### Requirement
Exact copies of all the records are the expected output.

####

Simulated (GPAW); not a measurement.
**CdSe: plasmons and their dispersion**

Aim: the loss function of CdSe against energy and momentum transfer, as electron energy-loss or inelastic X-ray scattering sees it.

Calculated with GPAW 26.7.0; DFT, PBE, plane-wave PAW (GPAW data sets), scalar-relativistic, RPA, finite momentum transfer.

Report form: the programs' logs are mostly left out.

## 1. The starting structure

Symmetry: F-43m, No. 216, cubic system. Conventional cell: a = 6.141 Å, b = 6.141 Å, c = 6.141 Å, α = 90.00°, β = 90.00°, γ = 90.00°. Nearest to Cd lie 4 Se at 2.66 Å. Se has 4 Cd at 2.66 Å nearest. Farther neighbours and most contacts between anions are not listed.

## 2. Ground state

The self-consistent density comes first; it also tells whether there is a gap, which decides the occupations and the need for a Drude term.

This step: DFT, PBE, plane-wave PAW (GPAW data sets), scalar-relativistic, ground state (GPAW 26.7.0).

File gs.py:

####

### Exercise result
Simulated (GPAW); not a measurement.
**CdSe: plasmons and their dispersion**

Aim: the loss function of CdSe against energy and momentum transfer, as electron energy-loss or inelastic X-ray scattering sees it.

Calculated with GPAW 26.7.0; DFT, PBE, plane-wave PAW (GPAW data sets), scalar-relativistic, RPA, finite momentum transfer.

Report form: the programs' logs are mostly left out.

## 1. The starting structure

Symmetry: F-43m, No. 216, cubic system. Conventional cell: a = 6.141 Å, b = 6.141 Å, c = 6.141 Å, α = 90.00°, β = 90.00°, γ = 90.00°. Nearest to Cd lie 4 Se at 2.66 Å. Se has 4 Cd at 2.66 Å nearest. Farther neighbours and most contacts between anions are not listed.

## 2. Ground state

The self-consistent density comes first; it also tells whether there is a gap, which decides the occupations and the need for a Drude term.

This step: DFT, PBE, plane-wave PAW (GPAW data sets), scalar-relativistic, ground state (GPAW 26.7.0).

File gs.py:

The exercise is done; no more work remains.